[Material provided]:
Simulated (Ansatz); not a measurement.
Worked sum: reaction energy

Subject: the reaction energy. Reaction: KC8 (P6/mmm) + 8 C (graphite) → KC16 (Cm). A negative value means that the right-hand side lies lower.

[Task item]:
Everything in the listing must be written out again without any change.

[Solution]:
Simulated (Ansatz); not a measurement.
Worked sum: reaction energy

Subject: the reaction energy. Reaction: KC8 (P6/mmm) + 8 C (graphite) → KC16 (Cm). A negative value means that the right-hand side lies lower.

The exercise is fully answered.